START DATA LISTING

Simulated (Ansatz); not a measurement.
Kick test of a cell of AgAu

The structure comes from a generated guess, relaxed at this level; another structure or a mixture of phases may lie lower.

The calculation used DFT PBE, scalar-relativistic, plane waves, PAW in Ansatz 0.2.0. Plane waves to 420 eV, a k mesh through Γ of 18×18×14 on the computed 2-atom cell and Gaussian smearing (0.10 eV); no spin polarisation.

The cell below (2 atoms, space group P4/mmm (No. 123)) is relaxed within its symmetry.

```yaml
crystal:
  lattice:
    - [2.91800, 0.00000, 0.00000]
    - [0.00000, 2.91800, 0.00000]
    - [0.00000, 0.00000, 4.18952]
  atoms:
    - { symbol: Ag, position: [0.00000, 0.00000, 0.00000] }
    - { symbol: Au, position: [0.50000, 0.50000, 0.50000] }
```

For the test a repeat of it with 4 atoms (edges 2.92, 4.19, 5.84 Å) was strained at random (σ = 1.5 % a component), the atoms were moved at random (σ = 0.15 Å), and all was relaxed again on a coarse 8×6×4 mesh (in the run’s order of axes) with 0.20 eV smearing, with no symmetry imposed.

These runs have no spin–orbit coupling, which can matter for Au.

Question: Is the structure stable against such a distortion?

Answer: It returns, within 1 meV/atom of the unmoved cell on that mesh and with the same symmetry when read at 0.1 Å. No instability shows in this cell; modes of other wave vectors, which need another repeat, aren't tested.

END DATA LISTING

■ WORK INSTRUCTION
An exact copy of the lines above between the line holding "The calculation used" and the line holding "Question: Is the", inclusive, is the whole answer.

■ ANSWER SECTION
The calculation used DFT PBE, scalar-relativistic, plane waves, PAW in Ansatz 0.2.0. Plane waves to 420 eV, a k mesh through Γ of 18×18×14 on the computed 2-atom cell and Gaussian smearing (0.10 eV); no spin polarisation.

The cell below (2 atoms, space group P4/mmm (No. 123)) is relaxed within its symmetry.

```yaml
crystal:
  lattice:
    - [2.91800, 0.00000, 0.00000]
    - [0.00000, 2.91800, 0.00000]
    - [0.00000, 0.00000, 4.18952]
  atoms:
    - { symbol: Ag, position: [0.00000, 0.00000, 0.00000] }
    - { symbol: Au, position: [0.50000, 0.50000, 0.50000] }
```

For the test a repeat of it with 4 atoms (edges 2.92, 4.19, 5.84 Å) was strained at random (σ = 1.5 % a component), the atoms were moved at random (σ = 0.15 Å), and all was relaxed again on a coarse 8×6×4 mesh (in the run’s order of axes) with 0.20 eV smearing, with no symmetry imposed.

These runs have no spin–orbit coupling, which can matter for Au.

Question: Is the structure stable against such a distortion?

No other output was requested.